> DATASET EXTRACT:
%%
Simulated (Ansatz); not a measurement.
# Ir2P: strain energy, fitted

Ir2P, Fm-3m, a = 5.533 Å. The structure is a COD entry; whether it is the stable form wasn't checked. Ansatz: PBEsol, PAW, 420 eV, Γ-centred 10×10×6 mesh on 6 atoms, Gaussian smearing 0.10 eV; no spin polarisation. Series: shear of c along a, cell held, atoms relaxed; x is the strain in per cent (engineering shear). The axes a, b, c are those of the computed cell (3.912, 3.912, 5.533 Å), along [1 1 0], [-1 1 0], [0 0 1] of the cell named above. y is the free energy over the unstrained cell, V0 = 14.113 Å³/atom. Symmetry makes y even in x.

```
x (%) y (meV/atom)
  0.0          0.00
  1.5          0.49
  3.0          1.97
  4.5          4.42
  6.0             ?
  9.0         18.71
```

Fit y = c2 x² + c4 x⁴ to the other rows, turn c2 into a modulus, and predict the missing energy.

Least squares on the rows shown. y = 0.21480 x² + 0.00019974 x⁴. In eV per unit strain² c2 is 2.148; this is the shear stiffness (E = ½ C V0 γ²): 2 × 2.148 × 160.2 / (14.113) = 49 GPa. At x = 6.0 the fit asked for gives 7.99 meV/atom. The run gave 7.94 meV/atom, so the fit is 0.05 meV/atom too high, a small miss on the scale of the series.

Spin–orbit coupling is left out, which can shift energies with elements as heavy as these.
%%

> EXERCISE: Repeat the entries above verbatim, but only from the line that has "Ir2P, Fm-3m, a" down to the line that has "Least squares on", inclusive.

> SOLUTION:
Ir2P, Fm-3m, a = 5.533 Å. The structure is a COD entry; whether it is the stable form wasn't checked. Ansatz: PBEsol, PAW, 420 eV, Γ-centred 10×10×6 mesh on 6 atoms, Gaussian smearing 0.10 eV; no spin polarisation. Series: shear of c along a, cell held, atoms relaxed; x is the strain in per cent (engineering shear). The axes a, b, c are those of the computed cell (3.912, 3.912, 5.533 Å), along [1 1 0], [-1 1 0], [0 0 1] of the cell named above. y is the free energy over the unstrained cell, V0 = 14.113 Å³/atom. Symmetry makes y even in x.

```
x (%) y (meV/atom)
  0.0          0.00
  1.5          0.49
  3.0          1.97
  4.5          4.42
  6.0             ?
  9.0         18.71
```

Fit y = c2 x² + c4 x⁴ to the other rows, turn c2 into a modulus, and predict the missing energy.

Least squares on the rows shown. y = 0.21480 x² + 0.00019974 x⁴. In eV per unit strain² c2 is 2.148; this is the shear stiffness (E = ½ C V0 γ²): 2 × 2.148 × 160.2 / (14.113) = 49 GPa. At x = 6.0 the fit asked for gives 7.99 meV/atom. The run gave 7.94 meV/atom, so the fit is 0.05 meV/atom too high, a small miss on the scale of the series.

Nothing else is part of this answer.